....
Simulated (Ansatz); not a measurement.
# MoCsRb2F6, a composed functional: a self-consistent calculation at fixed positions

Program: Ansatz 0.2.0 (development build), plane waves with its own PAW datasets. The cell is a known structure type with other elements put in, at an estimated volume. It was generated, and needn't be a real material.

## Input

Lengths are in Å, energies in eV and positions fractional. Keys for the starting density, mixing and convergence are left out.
....

● ASSIGNED TASK: Every line of the data above belongs in the answer, unchanged.

● EXERCISE OUTPUT:
Simulated (Ansatz); not a measurement.
# MoCsRb2F6, a composed functional: a self-consistent calculation at fixed positions

Program: Ansatz 0.2.0 (development build), plane waves with its own PAW datasets. The cell is a known structure type with other elements put in, at an estimated volume. It was generated, and needn't be a real material.

## Input

Lengths are in Å, energies in eV and positions fractional. Keys for the starting density, mixing and convergence are left out.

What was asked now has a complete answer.